## Assignment
Find the line holding "# MnH2O2 (P-3m1): energies of magnetic orders" in the entries below. Give it again exactly, along with every line after it up to and including the line holding "### 2 Ferromagnetic, larger cell".

*** Opening of Given data ***

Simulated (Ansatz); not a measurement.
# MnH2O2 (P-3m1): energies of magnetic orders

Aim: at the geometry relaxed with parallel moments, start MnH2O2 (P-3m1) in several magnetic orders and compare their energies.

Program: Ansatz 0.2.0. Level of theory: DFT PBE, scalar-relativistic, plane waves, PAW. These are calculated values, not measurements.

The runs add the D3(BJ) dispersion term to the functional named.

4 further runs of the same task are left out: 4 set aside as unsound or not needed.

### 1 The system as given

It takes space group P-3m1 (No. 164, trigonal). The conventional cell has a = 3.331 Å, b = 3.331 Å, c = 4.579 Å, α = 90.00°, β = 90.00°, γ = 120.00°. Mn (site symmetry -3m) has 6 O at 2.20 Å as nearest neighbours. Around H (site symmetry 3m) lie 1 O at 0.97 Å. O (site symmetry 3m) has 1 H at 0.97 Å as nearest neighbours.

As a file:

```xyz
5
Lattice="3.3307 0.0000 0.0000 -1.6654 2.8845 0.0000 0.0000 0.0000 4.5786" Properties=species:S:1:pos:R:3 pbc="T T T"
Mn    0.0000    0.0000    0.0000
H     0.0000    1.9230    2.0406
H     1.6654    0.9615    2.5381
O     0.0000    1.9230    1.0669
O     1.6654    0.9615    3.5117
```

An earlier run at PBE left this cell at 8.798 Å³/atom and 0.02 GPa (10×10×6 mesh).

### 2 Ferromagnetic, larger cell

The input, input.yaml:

*** Close of Given data ***

## Reply
# MnH2O2 (P-3m1): energies of magnetic orders

Aim: at the geometry relaxed with parallel moments, start MnH2O2 (P-3m1) in several magnetic orders and compare their energies.

Program: Ansatz 0.2.0. Level of theory: DFT PBE, scalar-relativistic, plane waves, PAW. These are calculated values, not measurements.

The runs add the D3(BJ) dispersion term to the functional named.

4 further runs of the same task are left out: 4 set aside as unsound or not needed.

### 1 The system as given

It takes space group P-3m1 (No. 164, trigonal). The conventional cell has a = 3.331 Å, b = 3.331 Å, c = 4.579 Å, α = 90.00°, β = 90.00°, γ = 120.00°. Mn (site symmetry -3m) has 6 O at 2.20 Å as nearest neighbours. Around H (site symmetry 3m) lie 1 O at 0.97 Å. O (site symmetry 3m) has 1 H at 0.97 Å as nearest neighbours.

As a file:

```xyz
5
Lattice="3.3307 0.0000 0.0000 -1.6654 2.8845 0.0000 0.0000 0.0000 4.5786" Properties=species:S:1:pos:R:3 pbc="T T T"
Mn    0.0000    0.0000    0.0000
H     0.0000    1.9230    2.0406
H     1.6654    0.9615    2.5381
O     0.0000    1.9230    1.0669
O     1.6654    0.9615    3.5117
```

An earlier run at PBE left this cell at 8.798 Å³/atom and 0.02 GPa (10×10×6 mesh).

### 2 Ferromagnetic, larger cell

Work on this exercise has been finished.